═════ Excerpted data ═════

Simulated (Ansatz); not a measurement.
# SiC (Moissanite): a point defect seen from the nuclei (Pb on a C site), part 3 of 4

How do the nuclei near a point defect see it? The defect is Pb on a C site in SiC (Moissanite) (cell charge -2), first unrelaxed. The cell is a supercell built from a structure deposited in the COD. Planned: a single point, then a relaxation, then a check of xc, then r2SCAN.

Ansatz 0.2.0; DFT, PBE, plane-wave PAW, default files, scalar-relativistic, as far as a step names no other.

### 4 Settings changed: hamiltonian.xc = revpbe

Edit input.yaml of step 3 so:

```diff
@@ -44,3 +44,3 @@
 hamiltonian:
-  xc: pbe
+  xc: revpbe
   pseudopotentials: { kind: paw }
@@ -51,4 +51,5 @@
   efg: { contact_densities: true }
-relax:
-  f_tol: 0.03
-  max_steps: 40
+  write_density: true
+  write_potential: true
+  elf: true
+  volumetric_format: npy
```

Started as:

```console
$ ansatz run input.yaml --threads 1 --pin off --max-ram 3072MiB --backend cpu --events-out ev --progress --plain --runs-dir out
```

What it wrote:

═════

From the first line of the records above to the line that contains "How do the nuclei", quote each line exactly.

*Written response*.
Simulated (Ansatz); not a measurement.
# SiC (Moissanite): a point defect seen from the nuclei (Pb on a C site), part 3 of 4

How do the nuclei near a point defect see it? The defect is Pb on a C site in SiC (Moissanite) (cell charge -2), first unrelaxed. The cell is a supercell built from a structure deposited in the COD. Planned: a single point, then a relaxation, then a check of xc, then r2SCAN.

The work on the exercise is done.